== Work item ==
Your answer must repeat the full listing, line for line.

[[ Record excerpts open ]]
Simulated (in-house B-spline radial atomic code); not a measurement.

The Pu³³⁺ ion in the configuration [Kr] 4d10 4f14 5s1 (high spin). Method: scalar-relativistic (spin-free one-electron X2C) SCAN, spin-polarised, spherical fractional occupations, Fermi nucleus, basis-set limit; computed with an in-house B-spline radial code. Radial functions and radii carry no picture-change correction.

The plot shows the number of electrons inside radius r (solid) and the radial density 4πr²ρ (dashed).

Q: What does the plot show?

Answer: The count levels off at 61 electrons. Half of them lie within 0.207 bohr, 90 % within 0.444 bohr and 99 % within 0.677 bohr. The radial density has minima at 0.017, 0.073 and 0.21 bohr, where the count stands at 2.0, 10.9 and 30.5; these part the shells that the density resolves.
[[ Record excerpts closed ]]

== Answer area ==
Simulated (in-house B-spline radial atomic code); not a measurement.

The Pu³³⁺ ion in the configuration [Kr] 4d10 4f14 5s1 (high spin). Method: scalar-relativistic (spin-free one-electron X2C) SCAN, spin-polarised, spherical fractional occupations, Fermi nucleus, basis-set limit; computed with an in-house B-spline radial code. Radial functions and radii carry no picture-change correction.

The plot shows the number of electrons inside radius r (solid) and the radial density 4πr²ρ (dashed).

Q: What does the plot show?

Answer: The count levels off at 61 electrons. Half of them lie within 0.207 bohr, 90 % within 0.444 bohr and 99 % within 0.677 bohr. The radial density has minima at 0.017, 0.073 and 0.21 bohr, where the count stands at 2.0, 10.9 and 30.5; these part the shells that the density resolves.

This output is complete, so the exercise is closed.